§ DATA SHOWN:
# # # #
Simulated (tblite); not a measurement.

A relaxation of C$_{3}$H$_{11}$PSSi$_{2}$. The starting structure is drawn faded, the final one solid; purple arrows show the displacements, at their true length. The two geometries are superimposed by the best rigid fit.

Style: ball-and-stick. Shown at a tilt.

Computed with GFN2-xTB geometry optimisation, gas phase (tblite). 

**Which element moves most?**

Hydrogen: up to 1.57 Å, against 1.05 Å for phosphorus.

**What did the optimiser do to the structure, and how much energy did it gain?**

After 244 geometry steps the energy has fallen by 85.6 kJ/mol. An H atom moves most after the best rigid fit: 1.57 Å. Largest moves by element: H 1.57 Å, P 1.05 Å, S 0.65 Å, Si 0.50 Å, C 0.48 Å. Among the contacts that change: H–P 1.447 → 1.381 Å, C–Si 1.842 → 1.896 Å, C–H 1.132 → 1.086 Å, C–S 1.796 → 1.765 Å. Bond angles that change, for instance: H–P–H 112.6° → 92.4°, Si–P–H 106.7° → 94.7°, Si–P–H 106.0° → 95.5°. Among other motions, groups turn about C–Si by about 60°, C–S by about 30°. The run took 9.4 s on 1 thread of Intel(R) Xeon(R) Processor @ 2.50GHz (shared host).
# # # #

Everything in the material above from the line that has "Style: ball-and-stick. Shown at a tilt." through the line that has "did it gain?**" must be duplicated exactly, with no other lines given.

Style: ball-and-stick. Shown at a tilt.

Computed with GFN2-xTB geometry optimisation, gas phase (tblite). 

**Which element moves most?**

Hydrogen: up to 1.57 Å, against 1.05 Å for phosphorus.

**What did the optimiser do to the structure, and how much energy did it gain?**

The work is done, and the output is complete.